Write the entries below out again in full. Match every character.

• EXTRACTED RECORDS:
━━━━━━━━

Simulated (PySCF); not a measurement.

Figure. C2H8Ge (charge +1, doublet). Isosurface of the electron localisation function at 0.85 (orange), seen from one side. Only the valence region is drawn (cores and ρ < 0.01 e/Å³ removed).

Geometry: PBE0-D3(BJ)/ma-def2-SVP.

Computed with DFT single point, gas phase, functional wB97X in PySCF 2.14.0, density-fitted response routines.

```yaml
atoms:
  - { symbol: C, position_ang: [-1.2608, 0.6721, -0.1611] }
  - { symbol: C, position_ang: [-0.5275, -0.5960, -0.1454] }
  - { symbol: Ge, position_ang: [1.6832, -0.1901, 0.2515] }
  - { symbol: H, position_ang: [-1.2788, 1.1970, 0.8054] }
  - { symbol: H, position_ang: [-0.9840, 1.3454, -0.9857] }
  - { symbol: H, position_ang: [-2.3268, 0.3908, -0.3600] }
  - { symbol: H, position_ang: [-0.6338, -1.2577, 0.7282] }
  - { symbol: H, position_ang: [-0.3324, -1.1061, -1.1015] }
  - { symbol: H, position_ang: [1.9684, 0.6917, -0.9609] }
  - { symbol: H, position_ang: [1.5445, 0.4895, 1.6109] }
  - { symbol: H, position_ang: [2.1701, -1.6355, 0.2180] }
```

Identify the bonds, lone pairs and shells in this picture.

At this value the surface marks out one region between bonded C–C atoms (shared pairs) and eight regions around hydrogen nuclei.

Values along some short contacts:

━━━━━━━━

• TASK RESULT:
Simulated (PySCF); not a measurement.

Figure. C2H8Ge (charge +1, doublet). Isosurface of the electron localisation function at 0.85 (orange), seen from one side. Only the valence region is drawn (cores and ρ < 0.01 e/Å³ removed).

Geometry: PBE0-D3(BJ)/ma-def2-SVP.

Computed with DFT single point, gas phase, functional wB97X in PySCF 2.14.0, density-fitted response routines.

```yaml
atoms:
  - { symbol: C, position_ang: [-1.2608, 0.6721, -0.1611] }
  - { symbol: C, position_ang: [-0.5275, -0.5960, -0.1454] }
  - { symbol: Ge, position_ang: [1.6832, -0.1901, 0.2515] }
  - { symbol: H, position_ang: [-1.2788, 1.1970, 0.8054] }
  - { symbol: H, position_ang: [-0.9840, 1.3454, -0.9857] }
  - { symbol: H, position_ang: [-2.3268, 0.3908, -0.3600] }
  - { symbol: H, position_ang: [-0.6338, -1.2577, 0.7282] }
  - { symbol: H, position_ang: [-0.3324, -1.1061, -1.1015] }
  - { symbol: H, position_ang: [1.9684, 0.6917, -0.9609] }
  - { symbol: H, position_ang: [1.5445, 0.4895, 1.6109] }
  - { symbol: H, position_ang: [2.1701, -1.6355, 0.2180] }
```

Identify the bonds, lone pairs and shells in this picture.

At this value the surface marks out one region between bonded C–C atoms (shared pairs) and eight regions around hydrogen nuclei.

Values along some short contacts:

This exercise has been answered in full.